** WORK TASK **
Which lines run from the start of the data below to the line containing "Ansatz 0.2.0; DFT"? Set them down exactly, with none added.

** DATA FOR REVIEW **
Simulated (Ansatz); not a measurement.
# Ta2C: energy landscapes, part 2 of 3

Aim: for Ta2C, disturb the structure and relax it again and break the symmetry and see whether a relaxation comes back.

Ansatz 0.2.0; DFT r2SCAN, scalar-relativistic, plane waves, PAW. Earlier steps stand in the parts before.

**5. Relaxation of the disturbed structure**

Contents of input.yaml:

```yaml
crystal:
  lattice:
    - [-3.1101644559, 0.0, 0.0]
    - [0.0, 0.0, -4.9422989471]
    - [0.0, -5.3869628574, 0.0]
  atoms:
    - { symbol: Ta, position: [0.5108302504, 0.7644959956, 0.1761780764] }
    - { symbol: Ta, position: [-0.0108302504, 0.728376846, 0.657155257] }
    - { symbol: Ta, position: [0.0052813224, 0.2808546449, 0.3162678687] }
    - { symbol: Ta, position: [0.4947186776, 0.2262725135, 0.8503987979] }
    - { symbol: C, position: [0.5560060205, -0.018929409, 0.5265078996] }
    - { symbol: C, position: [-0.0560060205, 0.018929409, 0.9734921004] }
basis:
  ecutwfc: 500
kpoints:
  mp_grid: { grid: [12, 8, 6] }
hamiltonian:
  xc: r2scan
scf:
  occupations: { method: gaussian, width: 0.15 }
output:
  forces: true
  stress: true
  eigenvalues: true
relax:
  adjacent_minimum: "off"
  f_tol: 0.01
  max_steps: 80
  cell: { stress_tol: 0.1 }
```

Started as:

** REPLY **
Simulated (Ansatz); not a measurement.
# Ta2C: energy landscapes, part 2 of 3

Aim: for Ta2C, disturb the structure and relax it again and break the symmetry and see whether a relaxation comes back.

Ansatz 0.2.0; DFT r2SCAN, scalar-relativistic, plane waves, PAW. Earlier steps stand in the parts before.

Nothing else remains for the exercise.